------------

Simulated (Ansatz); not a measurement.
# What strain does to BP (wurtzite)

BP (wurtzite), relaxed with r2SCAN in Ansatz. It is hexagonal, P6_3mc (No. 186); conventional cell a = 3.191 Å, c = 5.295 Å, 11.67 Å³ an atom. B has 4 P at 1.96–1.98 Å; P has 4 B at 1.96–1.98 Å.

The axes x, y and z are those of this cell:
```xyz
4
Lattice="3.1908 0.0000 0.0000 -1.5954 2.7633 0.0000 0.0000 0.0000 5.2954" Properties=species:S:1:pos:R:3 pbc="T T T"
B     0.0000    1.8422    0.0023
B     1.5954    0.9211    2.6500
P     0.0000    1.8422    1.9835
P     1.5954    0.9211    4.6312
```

------------

_Assigned task_: Retype the entries exactly; leave nothing out.

_Exercise response_:
Simulated (Ansatz); not a measurement.
# What strain does to BP (wurtzite)

BP (wurtzite), relaxed with r2SCAN in Ansatz. It is hexagonal, P6_3mc (No. 186); conventional cell a = 3.191 Å, c = 5.295 Å, 11.67 Å³ an atom. B has 4 P at 1.96–1.98 Å; P has 4 B at 1.96–1.98 Å.

The axes x, y and z are those of this cell:
```xyz
4
Lattice="3.1908 0.0000 0.0000 -1.5954 2.7633 0.0000 0.0000 0.0000 5.2954" Properties=species:S:1:pos:R:3 pbc="T T T"
B     0.0000    1.8422    0.0023
B     1.5954    0.9211    2.6500
P     0.0000    1.8422    1.9835
P     1.5954    0.9211    4.6312
```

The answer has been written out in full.